Please repeat the records exactly from their first line, finishing at the line containing "### 1. The starting structure" and including it.

• • • • • • •

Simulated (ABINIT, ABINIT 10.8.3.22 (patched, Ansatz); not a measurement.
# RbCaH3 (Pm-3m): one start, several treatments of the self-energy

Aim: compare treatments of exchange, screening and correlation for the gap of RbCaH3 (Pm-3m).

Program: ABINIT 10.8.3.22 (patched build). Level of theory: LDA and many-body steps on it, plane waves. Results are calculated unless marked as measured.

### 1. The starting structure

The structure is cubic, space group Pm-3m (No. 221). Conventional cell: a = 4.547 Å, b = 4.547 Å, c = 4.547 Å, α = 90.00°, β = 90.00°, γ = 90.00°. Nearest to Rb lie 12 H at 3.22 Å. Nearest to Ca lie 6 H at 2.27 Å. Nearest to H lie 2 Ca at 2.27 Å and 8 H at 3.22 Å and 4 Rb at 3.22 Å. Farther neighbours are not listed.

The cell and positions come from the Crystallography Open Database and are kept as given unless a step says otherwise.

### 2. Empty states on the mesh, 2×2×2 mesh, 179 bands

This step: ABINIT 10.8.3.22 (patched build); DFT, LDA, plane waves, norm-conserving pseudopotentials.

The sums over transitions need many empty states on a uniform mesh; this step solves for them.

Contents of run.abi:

• • • • • • •

▶ Answer box
Simulated (ABINIT, ABINIT 10.8.3.22 (patched, Ansatz); not a measurement.
# RbCaH3 (Pm-3m): one start, several treatments of the self-energy

Aim: compare treatments of exchange, screening and correlation for the gap of RbCaH3 (Pm-3m).

Program: ABINIT 10.8.3.22 (patched build). Level of theory: LDA and many-body steps on it, plane waves. Results are calculated unless marked as measured.

### 1. The starting structure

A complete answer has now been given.